▶ _WORK INSTRUCTION_:
Give back the lines of the records exactly, starting at the first and ending at the one with "CdS, F-43m (no.".

▶ _PROVIDED RECORDS_:
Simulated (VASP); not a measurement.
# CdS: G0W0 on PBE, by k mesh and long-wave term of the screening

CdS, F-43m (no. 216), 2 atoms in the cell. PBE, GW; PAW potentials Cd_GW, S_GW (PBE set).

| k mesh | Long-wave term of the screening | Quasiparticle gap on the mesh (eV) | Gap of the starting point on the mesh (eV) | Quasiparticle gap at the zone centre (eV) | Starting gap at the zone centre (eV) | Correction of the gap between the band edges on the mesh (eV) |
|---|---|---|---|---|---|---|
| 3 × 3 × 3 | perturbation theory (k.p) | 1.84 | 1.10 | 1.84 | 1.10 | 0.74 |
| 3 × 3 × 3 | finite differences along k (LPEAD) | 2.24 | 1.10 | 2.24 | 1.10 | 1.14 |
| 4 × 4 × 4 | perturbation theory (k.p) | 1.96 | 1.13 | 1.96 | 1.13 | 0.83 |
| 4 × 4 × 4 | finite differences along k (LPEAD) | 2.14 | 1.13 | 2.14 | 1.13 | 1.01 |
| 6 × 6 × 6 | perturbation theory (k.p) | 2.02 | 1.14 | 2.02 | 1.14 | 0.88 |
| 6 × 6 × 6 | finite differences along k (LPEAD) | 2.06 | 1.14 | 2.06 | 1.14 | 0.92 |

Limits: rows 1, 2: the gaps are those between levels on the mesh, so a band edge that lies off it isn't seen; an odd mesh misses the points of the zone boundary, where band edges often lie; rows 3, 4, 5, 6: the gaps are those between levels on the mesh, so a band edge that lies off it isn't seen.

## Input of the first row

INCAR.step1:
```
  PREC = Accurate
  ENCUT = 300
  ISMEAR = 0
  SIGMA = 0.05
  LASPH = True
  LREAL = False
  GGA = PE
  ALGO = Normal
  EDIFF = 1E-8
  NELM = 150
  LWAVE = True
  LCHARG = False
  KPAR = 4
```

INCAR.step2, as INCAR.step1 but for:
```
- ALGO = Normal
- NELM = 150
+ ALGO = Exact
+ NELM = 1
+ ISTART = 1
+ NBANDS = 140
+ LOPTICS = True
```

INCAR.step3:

▶ _ANSWER SECTION_:
Simulated (VASP); not a measurement.
# CdS: G0W0 on PBE, by k mesh and long-wave term of the screening

CdS, F-43m (no. 216), 2 atoms in the cell. PBE, GW; PAW potentials Cd_GW, S_GW (PBE set).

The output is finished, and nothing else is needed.